**MATERIAL SUPPLIED:**
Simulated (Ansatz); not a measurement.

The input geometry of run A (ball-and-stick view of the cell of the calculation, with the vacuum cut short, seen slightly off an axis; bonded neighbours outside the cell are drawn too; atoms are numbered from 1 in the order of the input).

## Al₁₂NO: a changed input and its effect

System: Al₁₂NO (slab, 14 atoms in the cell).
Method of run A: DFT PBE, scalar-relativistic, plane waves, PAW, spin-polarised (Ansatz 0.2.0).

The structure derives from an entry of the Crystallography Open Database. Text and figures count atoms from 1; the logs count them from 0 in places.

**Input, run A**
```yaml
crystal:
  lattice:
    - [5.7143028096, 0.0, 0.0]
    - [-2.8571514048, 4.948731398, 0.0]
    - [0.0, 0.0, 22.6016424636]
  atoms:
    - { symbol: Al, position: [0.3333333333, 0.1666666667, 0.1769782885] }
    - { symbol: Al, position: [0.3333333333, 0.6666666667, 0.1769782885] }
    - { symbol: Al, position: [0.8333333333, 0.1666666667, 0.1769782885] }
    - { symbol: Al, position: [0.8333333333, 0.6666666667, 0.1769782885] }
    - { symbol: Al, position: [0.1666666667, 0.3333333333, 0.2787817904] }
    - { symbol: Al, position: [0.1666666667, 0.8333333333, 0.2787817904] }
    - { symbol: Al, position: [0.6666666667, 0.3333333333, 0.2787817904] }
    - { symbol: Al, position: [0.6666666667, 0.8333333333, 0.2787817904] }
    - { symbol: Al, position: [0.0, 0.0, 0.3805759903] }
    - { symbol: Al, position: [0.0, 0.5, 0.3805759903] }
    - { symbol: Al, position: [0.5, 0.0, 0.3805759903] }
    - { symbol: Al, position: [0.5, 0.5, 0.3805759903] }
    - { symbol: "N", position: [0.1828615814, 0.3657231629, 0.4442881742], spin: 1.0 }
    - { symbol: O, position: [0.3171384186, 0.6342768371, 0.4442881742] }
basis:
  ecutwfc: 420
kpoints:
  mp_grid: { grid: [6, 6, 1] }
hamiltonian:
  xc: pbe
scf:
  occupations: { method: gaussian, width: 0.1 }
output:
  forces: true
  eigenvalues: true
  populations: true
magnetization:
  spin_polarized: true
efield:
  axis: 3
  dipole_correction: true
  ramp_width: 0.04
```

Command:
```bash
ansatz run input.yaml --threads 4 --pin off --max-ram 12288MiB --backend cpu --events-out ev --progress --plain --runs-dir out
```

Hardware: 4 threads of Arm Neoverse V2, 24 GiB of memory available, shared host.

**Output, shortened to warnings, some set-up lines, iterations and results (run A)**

**EXERCISE:**
Using the entries above, repeat only the lines from the one containing "Method of run" through the one containing "Hardware: 4 threads", end lines included.

**TASK RESPONSE:**
Method of run A: DFT PBE, scalar-relativistic, plane waves, PAW, spin-polarised (Ansatz 0.2.0).

The structure derives from an entry of the Crystallography Open Database. Text and figures count atoms from 1; the logs count them from 0 in places.

**Input, run A**
```yaml
crystal:
  lattice:
    - [5.7143028096, 0.0, 0.0]
    - [-2.8571514048, 4.948731398, 0.0]
    - [0.0, 0.0, 22.6016424636]
  atoms:
    - { symbol: Al, position: [0.3333333333, 0.1666666667, 0.1769782885] }
    - { symbol: Al, position: [0.3333333333, 0.6666666667, 0.1769782885] }
    - { symbol: Al, position: [0.8333333333, 0.1666666667, 0.1769782885] }
    - { symbol: Al, position: [0.8333333333, 0.6666666667, 0.1769782885] }
    - { symbol: Al, position: [0.1666666667, 0.3333333333, 0.2787817904] }
    - { symbol: Al, position: [0.1666666667, 0.8333333333, 0.2787817904] }
    - { symbol: Al, position: [0.6666666667, 0.3333333333, 0.2787817904] }
    - { symbol: Al, position: [0.6666666667, 0.8333333333, 0.2787817904] }
    - { symbol: Al, position: [0.0, 0.0, 0.3805759903] }
    - { symbol: Al, position: [0.0, 0.5, 0.3805759903] }
    - { symbol: Al, position: [0.5, 0.0, 0.3805759903] }
    - { symbol: Al, position: [0.5, 0.5, 0.3805759903] }
    - { symbol: "N", position: [0.1828615814, 0.3657231629, 0.4442881742], spin: 1.0 }
    - { symbol: O, position: [0.3171384186, 0.6342768371, 0.4442881742] }
basis:
  ecutwfc: 420
kpoints:
  mp_grid: { grid: [6, 6, 1] }
hamiltonian:
  xc: pbe
scf:
  occupations: { method: gaussian, width: 0.1 }
output:
  forces: true
  eigenvalues: true
  populations: true
magnetization:
  spin_polarized: true
efield:
  axis: 3
  dipole_correction: true
  ramp_width: 0.04
```

Command:
```bash
ansatz run input.yaml --threads 4 --pin off --max-ram 12288MiB --backend cpu --events-out ev --progress --plain --runs-dir out
```

Hardware: 4 threads of Arm Neoverse V2, 24 GiB of memory available, shared host.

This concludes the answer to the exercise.